_Work request_
Make a verbatim copy of all the records.

_Records provided_
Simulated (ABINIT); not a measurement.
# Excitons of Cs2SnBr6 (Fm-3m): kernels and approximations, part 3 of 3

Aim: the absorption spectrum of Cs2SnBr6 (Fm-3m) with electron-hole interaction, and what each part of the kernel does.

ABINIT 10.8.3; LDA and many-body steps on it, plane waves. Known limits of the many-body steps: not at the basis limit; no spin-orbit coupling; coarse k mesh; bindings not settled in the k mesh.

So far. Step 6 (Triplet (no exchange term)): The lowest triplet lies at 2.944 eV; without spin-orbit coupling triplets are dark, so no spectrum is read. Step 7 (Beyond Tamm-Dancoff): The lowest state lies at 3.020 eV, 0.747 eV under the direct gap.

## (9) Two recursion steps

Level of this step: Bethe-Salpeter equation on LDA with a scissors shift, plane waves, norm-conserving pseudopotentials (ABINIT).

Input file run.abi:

_Worked solution_
Simulated (ABINIT); not a measurement.
# Excitons of Cs2SnBr6 (Fm-3m): kernels and approximations, part 3 of 3

Aim: the absorption spectrum of Cs2SnBr6 (Fm-3m) with electron-hole interaction, and what each part of the kernel does.

ABINIT 10.8.3; LDA and many-body steps on it, plane waves. Known limits of the many-body steps: not at the basis limit; no spin-orbit coupling; coarse k mesh; bindings not settled in the k mesh.

So far. Step 6 (Triplet (no exchange term)): The lowest triplet lies at 2.944 eV; without spin-orbit coupling triplets are dark, so no spectrum is read. Step 7 (Beyond Tamm-Dancoff): The lowest state lies at 3.020 eV, 0.747 eV under the direct gap.

## (9) Two recursion steps

Level of this step: Bethe-Salpeter equation on LDA with a scissors shift, plane waves, norm-conserving pseudopotentials (ABINIT).

Input file run.abi:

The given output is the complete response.